::: RECORD EXCERPTS

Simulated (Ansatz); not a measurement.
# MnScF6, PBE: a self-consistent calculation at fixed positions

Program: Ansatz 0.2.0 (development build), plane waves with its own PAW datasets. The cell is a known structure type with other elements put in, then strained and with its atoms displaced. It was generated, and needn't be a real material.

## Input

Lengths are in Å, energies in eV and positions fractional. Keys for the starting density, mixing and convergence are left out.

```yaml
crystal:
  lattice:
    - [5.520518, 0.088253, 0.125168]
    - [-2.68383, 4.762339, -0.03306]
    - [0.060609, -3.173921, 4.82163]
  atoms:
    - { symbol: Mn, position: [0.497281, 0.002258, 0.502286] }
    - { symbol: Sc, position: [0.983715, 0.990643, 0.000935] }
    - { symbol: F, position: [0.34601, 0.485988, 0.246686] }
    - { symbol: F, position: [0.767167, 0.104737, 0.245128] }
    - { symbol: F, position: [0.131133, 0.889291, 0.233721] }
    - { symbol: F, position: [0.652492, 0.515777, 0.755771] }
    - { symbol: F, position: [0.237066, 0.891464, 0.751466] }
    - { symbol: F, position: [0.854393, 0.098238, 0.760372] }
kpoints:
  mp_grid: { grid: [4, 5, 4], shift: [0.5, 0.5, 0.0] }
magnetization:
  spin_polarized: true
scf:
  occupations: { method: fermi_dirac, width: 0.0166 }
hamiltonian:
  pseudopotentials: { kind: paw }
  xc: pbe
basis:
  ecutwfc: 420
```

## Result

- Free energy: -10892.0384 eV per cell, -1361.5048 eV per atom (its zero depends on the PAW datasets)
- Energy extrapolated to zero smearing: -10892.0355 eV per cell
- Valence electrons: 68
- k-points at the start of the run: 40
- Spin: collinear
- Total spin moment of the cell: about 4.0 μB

::::::

■ **REQUIRED ACTION**:
Each line of the records must be reproduced exactly.

■ **RESPONSE AREA**:
Simulated (Ansatz); not a measurement.
# MnScF6, PBE: a self-consistent calculation at fixed positions

Program: Ansatz 0.2.0 (development build), plane waves with its own PAW datasets. The cell is a known structure type with other elements put in, then strained and with its atoms displaced. It was generated, and needn't be a real material.

## Input

Lengths are in Å, energies in eV and positions fractional. Keys for the starting density, mixing and convergence are left out.

```yaml
crystal:
  lattice:
    - [5.520518, 0.088253, 0.125168]
    - [-2.68383, 4.762339, -0.03306]
    - [0.060609, -3.173921, 4.82163]
  atoms:
    - { symbol: Mn, position: [0.497281, 0.002258, 0.502286] }
    - { symbol: Sc, position: [0.983715, 0.990643, 0.000935] }
    - { symbol: F, position: [0.34601, 0.485988, 0.246686] }
    - { symbol: F, position: [0.767167, 0.104737, 0.245128] }
    - { symbol: F, position: [0.131133, 0.889291, 0.233721] }
    - { symbol: F, position: [0.652492, 0.515777, 0.755771] }
    - { symbol: F, position: [0.237066, 0.891464, 0.751466] }
    - { symbol: F, position: [0.854393, 0.098238, 0.760372] }
kpoints:
  mp_grid: { grid: [4, 5, 4], shift: [0.5, 0.5, 0.0] }
magnetization:
  spin_polarized: true
scf:
  occupations: { method: fermi_dirac, width: 0.0166 }
hamiltonian:
  pseudopotentials: { kind: paw }
  xc: pbe
basis:
  ecutwfc: 420
```

## Result

- Free energy: -10892.0384 eV per cell, -1361.5048 eV per atom (its zero depends on the PAW datasets)
- Energy extrapolated to zero smearing: -10892.0355 eV per cell
- Valence electrons: 68
- k-points at the start of the run: 40
- Spin: collinear
- Total spin moment of the cell: about 4.0 μB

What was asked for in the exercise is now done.